• _DATASET CONTENT_
------------------------------------------------------------

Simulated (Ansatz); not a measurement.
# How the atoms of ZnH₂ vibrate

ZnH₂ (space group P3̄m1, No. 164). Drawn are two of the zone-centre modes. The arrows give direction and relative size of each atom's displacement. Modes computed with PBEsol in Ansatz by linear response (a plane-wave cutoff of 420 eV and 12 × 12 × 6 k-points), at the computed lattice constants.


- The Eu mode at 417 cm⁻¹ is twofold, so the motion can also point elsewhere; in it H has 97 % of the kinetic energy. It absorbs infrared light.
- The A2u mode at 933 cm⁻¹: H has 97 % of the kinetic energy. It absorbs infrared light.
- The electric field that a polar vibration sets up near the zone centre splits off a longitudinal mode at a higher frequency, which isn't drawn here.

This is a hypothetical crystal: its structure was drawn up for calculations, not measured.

------------------------------------------------------------

Please copy, exactly and with nothing else, the lines above beginning at the line that has "# How the atoms of ZnH₂ vibrate" and ending with the line that has "- The A2u mode".

# How the atoms of ZnH₂ vibrate

ZnH₂ (space group P3̄m1, No. 164). Drawn are two of the zone-centre modes. The arrows give direction and relative size of each atom's displacement. Modes computed with PBEsol in Ansatz by linear response (a plane-wave cutoff of 420 eV and 12 × 12 × 6 k-points), at the computed lattice constants.


- The Eu mode at 417 cm⁻¹ is twofold, so the motion can also point elsewhere; in it H has 97 % of the kinetic energy. It absorbs infrared light.
- The A2u mode at 933 cm⁻¹: H has 97 % of the kinetic energy. It absorbs infrared light.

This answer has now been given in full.